Task item: Each of the following records is to be output exactly.

+-------+

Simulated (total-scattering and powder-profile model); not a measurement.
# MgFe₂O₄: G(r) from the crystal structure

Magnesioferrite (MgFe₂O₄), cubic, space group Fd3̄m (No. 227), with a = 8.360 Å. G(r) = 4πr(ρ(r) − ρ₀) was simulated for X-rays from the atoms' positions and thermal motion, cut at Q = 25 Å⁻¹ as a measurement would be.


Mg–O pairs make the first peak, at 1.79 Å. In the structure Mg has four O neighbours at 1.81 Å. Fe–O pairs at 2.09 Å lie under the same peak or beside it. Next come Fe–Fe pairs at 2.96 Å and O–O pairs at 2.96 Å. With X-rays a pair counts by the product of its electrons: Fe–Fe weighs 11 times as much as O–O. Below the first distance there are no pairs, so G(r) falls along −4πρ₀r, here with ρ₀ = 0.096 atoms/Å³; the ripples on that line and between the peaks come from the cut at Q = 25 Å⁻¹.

+-------+

Exercise response:
Simulated (total-scattering and powder-profile model); not a measurement.
# MgFe₂O₄: G(r) from the crystal structure

Magnesioferrite (MgFe₂O₄), cubic, space group Fd3̄m (No. 227), with a = 8.360 Å. G(r) = 4πr(ρ(r) − ρ₀) was simulated for X-rays from the atoms' positions and thermal motion, cut at Q = 25 Å⁻¹ as a measurement would be.


Mg–O pairs make the first peak, at 1.79 Å. In the structure Mg has four O neighbours at 1.81 Å. Fe–O pairs at 2.09 Å lie under the same peak or beside it. Next come Fe–Fe pairs at 2.96 Å and O–O pairs at 2.96 Å. With X-rays a pair counts by the product of its electrons: Fe–Fe weighs 11 times as much as O–O. Below the first distance there are no pairs, so G(r) falls along −4πρ₀r, here with ρ₀ = 0.096 atoms/Å³; the ripples on that line and between the peaks come from the cut at Q = 25 Å⁻¹.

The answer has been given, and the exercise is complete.